# Activity:
Print, exactly as written, every line from the first line of the records below through the line containing "0.29 | 810 |", and nothing further.

# Records supplied:
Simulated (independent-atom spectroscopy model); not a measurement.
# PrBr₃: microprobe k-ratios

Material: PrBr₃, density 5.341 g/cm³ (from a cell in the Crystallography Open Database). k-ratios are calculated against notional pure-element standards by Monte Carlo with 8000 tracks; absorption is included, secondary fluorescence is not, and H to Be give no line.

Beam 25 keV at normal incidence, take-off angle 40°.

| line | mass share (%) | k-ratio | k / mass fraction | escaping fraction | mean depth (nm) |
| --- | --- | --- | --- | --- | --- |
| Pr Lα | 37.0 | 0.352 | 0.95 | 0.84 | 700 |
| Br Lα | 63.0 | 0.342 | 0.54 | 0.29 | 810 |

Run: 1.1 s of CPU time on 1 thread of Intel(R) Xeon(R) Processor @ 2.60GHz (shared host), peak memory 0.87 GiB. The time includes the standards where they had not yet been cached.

# Problem solution:
Simulated (independent-atom spectroscopy model); not a measurement.
# PrBr₃: microprobe k-ratios

Material: PrBr₃, density 5.341 g/cm³ (from a cell in the Crystallography Open Database). k-ratios are calculated against notional pure-element standards by Monte Carlo with 8000 tracks; absorption is included, secondary fluorescence is not, and H to Be give no line.

Beam 25 keV at normal incidence, take-off angle 40°.

| line | mass share (%) | k-ratio | k / mass fraction | escaping fraction | mean depth (nm) |
| --- | --- | --- | --- | --- | --- |
| Pr Lα | 37.0 | 0.352 | 0.95 | 0.84 | 700 |
| Br Lα | 63.0 | 0.342 | 0.54 | 0.29 | 810 |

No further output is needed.